━━━━━━

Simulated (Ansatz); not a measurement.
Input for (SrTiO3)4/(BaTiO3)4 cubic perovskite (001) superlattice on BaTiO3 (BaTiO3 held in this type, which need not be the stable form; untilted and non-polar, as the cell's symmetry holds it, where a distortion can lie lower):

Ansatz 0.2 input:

━━━━━━

ASSIGNED TASK: Send back exactly, with nothing added, the lines from the first line of the material above through the line holding "Input for (SrTiO3)4/(BaTiO3)4"; both ends are included.

WORKED SOLUTION:
Simulated (Ansatz); not a measurement.
Input for (SrTiO3)4/(BaTiO3)4 cubic perovskite (001) superlattice on BaTiO3 (BaTiO3 held in this type, which need not be the stable form; untilted and non-polar, as the cell's symmetry holds it, where a distortion can lie lower):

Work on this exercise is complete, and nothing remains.